§ **Data extract**
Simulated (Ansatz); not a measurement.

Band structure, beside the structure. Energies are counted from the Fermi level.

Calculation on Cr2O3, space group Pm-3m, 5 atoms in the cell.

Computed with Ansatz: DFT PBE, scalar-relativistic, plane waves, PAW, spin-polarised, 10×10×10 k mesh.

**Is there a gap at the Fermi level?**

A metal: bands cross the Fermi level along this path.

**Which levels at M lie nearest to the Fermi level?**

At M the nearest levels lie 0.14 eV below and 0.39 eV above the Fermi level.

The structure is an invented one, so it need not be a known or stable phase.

§ **Assignment**
Could you return exactly the stretch of the data above that starts at the line with "Calculation on Cr2O3, space" and ends at the line with "At M the nearest", both lines included?

§ **Answer section**
Calculation on Cr2O3, space group Pm-3m, 5 atoms in the cell.

Computed with Ansatz: DFT PBE, scalar-relativistic, plane waves, PAW, spin-polarised, 10×10×10 k mesh.

**Is there a gap at the Fermi level?**

A metal: bands cross the Fermi level along this path.

**Which levels at M lie nearest to the Fermi level?**

At M the nearest levels lie 0.14 eV below and 0.39 eV above the Fermi level.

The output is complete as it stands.